Data provided:
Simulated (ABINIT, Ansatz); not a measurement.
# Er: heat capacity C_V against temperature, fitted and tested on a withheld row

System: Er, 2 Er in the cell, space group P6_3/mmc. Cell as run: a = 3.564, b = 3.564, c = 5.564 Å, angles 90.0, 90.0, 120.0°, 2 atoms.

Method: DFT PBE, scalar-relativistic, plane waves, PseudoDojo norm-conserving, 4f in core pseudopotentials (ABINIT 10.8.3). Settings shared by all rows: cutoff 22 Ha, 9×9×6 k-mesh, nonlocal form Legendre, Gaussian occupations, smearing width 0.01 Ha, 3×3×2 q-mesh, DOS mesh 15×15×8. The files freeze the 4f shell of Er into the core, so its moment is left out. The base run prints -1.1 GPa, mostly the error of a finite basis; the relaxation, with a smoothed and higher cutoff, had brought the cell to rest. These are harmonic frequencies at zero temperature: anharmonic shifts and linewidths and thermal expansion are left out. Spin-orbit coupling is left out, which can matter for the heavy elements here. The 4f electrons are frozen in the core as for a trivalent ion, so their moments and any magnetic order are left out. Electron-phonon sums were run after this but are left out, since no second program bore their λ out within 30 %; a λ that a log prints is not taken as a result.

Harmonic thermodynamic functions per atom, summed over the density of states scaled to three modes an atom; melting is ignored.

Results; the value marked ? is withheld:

Brief:
Keep every word intact and transcribe the records in full.

Problem solution:
Simulated (ABINIT, Ansatz); not a measurement.
# Er: heat capacity C_V against temperature, fitted and tested on a withheld row

System: Er, 2 Er in the cell, space group P6_3/mmc. Cell as run: a = 3.564, b = 3.564, c = 5.564 Å, angles 90.0, 90.0, 120.0°, 2 atoms.

Method: DFT PBE, scalar-relativistic, plane waves, PseudoDojo norm-conserving, 4f in core pseudopotentials (ABINIT 10.8.3). Settings shared by all rows: cutoff 22 Ha, 9×9×6 k-mesh, nonlocal form Legendre, Gaussian occupations, smearing width 0.01 Ha, 3×3×2 q-mesh, DOS mesh 15×15×8. The files freeze the 4f shell of Er into the core, so its moment is left out. The base run prints -1.1 GPa, mostly the error of a finite basis; the relaxation, with a smoothed and higher cutoff, had brought the cell to rest. These are harmonic frequencies at zero temperature: anharmonic shifts and linewidths and thermal expansion are left out. Spin-orbit coupling is left out, which can matter for the heavy elements here. The 4f electrons are frozen in the core as for a trivalent ion, so their moments and any magnetic order are left out. Electron-phonon sums were run after this but are left out, since no second program bore their λ out within 30 %; a λ that a log prints is not taken as a result.

Harmonic thermodynamic functions per atom, summed over the density of states scaled to three modes an atom; melting is ignored.

Results; the value marked ? is withheld:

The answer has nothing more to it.